→ **Requirement**
Set down, please, without alteration, the lines of the entries below from the first through the one containing "The geometry is".

+++ Dataset entries
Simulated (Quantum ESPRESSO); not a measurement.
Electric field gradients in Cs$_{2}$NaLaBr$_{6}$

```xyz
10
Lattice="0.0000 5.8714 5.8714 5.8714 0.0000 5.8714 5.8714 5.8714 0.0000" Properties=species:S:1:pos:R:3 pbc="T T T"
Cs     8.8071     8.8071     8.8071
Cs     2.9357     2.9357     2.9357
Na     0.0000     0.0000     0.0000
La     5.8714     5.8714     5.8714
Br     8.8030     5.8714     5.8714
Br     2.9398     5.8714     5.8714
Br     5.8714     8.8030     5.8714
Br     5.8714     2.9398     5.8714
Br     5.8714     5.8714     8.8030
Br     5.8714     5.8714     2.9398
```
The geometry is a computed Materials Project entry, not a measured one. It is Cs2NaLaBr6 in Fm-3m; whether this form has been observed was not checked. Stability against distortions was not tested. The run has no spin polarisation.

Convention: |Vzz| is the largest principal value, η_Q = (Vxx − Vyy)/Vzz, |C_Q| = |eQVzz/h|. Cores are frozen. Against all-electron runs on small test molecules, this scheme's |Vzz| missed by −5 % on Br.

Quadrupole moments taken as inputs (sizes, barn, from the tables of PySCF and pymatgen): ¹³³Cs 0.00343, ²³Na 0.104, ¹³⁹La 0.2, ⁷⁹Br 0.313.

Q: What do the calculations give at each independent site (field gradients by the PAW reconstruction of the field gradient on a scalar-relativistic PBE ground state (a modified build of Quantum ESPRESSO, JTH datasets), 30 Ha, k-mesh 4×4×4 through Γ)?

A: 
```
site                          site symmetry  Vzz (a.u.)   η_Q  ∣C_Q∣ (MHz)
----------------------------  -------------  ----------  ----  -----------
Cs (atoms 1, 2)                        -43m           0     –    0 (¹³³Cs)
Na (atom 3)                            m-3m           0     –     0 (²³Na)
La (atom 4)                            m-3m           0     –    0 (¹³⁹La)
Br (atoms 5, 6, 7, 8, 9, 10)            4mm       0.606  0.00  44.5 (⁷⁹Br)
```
++++++

→ **Task solution**
Simulated (Quantum ESPRESSO); not a measurement.
Electric field gradients in Cs$_{2}$NaLaBr$_{6}$

```xyz
10
Lattice="0.0000 5.8714 5.8714 5.8714 0.0000 5.8714 5.8714 5.8714 0.0000" Properties=species:S:1:pos:R:3 pbc="T T T"
Cs     8.8071     8.8071     8.8071
Cs     2.9357     2.9357     2.9357
Na     0.0000     0.0000     0.0000
La     5.8714     5.8714     5.8714
Br     8.8030     5.8714     5.8714
Br     2.9398     5.8714     5.8714
Br     5.8714     8.8030     5.8714
Br     5.8714     2.9398     5.8714
Br     5.8714     5.8714     8.8030
Br     5.8714     5.8714     2.9398
```
The geometry is a computed Materials Project entry, not a measured one. It is Cs2NaLaBr6 in Fm-3m; whether this form has been observed was not checked. Stability against distortions was not tested. The run has no spin polarisation.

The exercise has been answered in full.